---- Data provided

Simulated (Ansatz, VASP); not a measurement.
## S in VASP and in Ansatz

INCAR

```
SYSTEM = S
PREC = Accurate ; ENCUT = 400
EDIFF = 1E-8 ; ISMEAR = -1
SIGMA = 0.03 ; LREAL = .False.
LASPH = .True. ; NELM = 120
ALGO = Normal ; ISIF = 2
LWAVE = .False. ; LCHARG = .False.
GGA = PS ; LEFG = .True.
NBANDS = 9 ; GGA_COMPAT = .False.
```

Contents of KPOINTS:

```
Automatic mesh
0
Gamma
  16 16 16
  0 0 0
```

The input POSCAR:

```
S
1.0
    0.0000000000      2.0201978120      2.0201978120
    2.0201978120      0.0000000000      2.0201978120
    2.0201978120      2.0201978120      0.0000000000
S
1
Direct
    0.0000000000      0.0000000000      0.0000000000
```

--------

Work instruction
Copy every entry above word for word.

Answer section
Simulated (Ansatz, VASP); not a measurement.
## S in VASP and in Ansatz

INCAR

```
SYSTEM = S
PREC = Accurate ; ENCUT = 400
EDIFF = 1E-8 ; ISMEAR = -1
SIGMA = 0.03 ; LREAL = .False.
LASPH = .True. ; NELM = 120
ALGO = Normal ; ISIF = 2
LWAVE = .False. ; LCHARG = .False.
GGA = PS ; LEFG = .True.
NBANDS = 9 ; GGA_COMPAT = .False.
```

Contents of KPOINTS:

```
Automatic mesh
0
Gamma
  16 16 16
  0 0 0
```

The input POSCAR:

```
S
1.0
    0.0000000000      2.0201978120      2.0201978120
    2.0201978120      0.0000000000      2.0201978120
    2.0201978120      2.0201978120      0.0000000000
S
1
Direct
    0.0000000000      0.0000000000      0.0000000000
```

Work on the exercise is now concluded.